- Assignment: Your answer should be the records below, repeated exactly as they stand.

- Information:
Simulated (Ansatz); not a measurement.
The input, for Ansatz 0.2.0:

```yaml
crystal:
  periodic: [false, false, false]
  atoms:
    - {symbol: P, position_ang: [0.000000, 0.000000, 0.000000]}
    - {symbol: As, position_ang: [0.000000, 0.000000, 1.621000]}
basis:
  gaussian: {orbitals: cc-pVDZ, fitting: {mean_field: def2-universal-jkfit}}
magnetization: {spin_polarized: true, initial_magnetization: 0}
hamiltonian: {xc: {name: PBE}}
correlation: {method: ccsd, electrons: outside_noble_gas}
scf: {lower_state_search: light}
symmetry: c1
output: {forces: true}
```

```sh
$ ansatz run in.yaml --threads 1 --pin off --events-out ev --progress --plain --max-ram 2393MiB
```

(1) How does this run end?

- Written solution:
Simulated (Ansatz); not a measurement.
The input, for Ansatz 0.2.0:

```yaml
crystal:
  periodic: [false, false, false]
  atoms:
    - {symbol: P, position_ang: [0.000000, 0.000000, 0.000000]}
    - {symbol: As, position_ang: [0.000000, 0.000000, 1.621000]}
basis:
  gaussian: {orbitals: cc-pVDZ, fitting: {mean_field: def2-universal-jkfit}}
magnetization: {spin_polarized: true, initial_magnetization: 0}
hamiltonian: {xc: {name: PBE}}
correlation: {method: ccsd, electrons: outside_noble_gas}
scf: {lower_state_search: light}
symmetry: c1
output: {forces: true}
```

```sh
$ ansatz run in.yaml --threads 1 --pin off --events-out ev --progress --plain --max-ram 2393MiB
```

(1) How does this run end?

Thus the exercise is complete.